**Assigned task:** With the line that contains "### 1 Starting point" as the final line, return every line from the start of the data below exactly.

**Given records:**
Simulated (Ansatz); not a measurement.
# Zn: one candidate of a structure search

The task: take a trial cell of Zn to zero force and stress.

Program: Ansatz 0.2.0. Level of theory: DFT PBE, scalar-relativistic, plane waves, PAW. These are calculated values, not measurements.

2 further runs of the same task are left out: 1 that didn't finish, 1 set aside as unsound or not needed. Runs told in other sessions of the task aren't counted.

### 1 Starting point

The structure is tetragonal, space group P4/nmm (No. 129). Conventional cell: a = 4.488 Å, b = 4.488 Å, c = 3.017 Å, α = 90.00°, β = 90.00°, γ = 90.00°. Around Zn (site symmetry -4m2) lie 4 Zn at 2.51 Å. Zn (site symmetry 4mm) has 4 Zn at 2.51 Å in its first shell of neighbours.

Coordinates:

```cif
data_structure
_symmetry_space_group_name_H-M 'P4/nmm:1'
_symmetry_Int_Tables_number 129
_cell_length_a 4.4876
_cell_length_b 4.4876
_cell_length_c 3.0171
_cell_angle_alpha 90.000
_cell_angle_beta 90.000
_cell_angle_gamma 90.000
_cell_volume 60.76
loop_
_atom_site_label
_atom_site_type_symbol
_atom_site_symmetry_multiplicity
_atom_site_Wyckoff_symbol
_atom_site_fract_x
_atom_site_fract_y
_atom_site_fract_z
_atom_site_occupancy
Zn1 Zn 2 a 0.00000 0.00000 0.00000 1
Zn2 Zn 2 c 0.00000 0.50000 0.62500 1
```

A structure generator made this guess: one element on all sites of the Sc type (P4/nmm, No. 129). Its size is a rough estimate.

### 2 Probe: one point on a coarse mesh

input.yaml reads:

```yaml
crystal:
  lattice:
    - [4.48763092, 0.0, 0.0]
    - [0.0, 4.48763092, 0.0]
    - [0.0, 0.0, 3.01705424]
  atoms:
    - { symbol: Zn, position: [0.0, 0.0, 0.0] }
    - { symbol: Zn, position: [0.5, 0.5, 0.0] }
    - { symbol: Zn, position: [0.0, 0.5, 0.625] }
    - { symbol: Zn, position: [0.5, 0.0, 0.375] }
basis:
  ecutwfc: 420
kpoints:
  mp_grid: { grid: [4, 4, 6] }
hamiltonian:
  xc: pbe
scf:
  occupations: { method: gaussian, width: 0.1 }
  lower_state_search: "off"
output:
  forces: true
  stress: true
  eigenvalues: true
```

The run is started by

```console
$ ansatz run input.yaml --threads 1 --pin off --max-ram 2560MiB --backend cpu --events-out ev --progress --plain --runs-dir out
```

**Solution:**
Simulated (Ansatz); not a measurement.
# Zn: one candidate of a structure search

The task: take a trial cell of Zn to zero force and stress.

Program: Ansatz 0.2.0. Level of theory: DFT PBE, scalar-relativistic, plane waves, PAW. These are calculated values, not measurements.

2 further runs of the same task are left out: 1 that didn't finish, 1 set aside as unsound or not needed. Runs told in other sessions of the task aren't counted.

### 1 Starting point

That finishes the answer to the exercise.